Work instruction —
Would you write out the whole listing below exactly as given?

_ _ _
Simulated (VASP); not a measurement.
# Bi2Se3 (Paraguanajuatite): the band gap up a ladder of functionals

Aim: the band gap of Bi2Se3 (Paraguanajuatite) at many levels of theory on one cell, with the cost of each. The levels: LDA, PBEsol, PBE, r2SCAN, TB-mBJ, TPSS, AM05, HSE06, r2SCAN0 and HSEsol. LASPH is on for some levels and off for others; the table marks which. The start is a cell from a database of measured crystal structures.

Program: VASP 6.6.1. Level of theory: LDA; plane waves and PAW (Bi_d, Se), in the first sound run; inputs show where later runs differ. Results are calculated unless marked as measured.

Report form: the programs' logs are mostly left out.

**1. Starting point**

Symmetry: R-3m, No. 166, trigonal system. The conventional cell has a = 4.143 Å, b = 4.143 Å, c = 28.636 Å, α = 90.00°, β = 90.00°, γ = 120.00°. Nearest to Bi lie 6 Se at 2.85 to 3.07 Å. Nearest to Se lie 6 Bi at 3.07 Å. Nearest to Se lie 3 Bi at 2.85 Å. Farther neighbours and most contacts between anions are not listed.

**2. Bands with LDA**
_ _ _

Worked solution —
Simulated (VASP); not a measurement.
# Bi2Se3 (Paraguanajuatite): the band gap up a ladder of functionals

Aim: the band gap of Bi2Se3 (Paraguanajuatite) at many levels of theory on one cell, with the cost of each. The levels: LDA, PBEsol, PBE, r2SCAN, TB-mBJ, TPSS, AM05, HSE06, r2SCAN0 and HSEsol. LASPH is on for some levels and off for others; the table marks which. The start is a cell from a database of measured crystal structures.

Program: VASP 6.6.1. Level of theory: LDA; plane waves and PAW (Bi_d, Se), in the first sound run; inputs show where later runs differ. Results are calculated unless marked as measured.

Report form: the programs' logs are mostly left out.

**1. Starting point**

Symmetry: R-3m, No. 166, trigonal system. The conventional cell has a = 4.143 Å, b = 4.143 Å, c = 28.636 Å, α = 90.00°, β = 90.00°, γ = 120.00°. Nearest to Bi lie 6 Se at 2.85 to 3.07 Å. Nearest to Se lie 6 Bi at 3.07 Å. Nearest to Se lie 3 Bi at 2.85 Å. Farther neighbours and most contacts between anions are not listed.

**2. Bands with LDA**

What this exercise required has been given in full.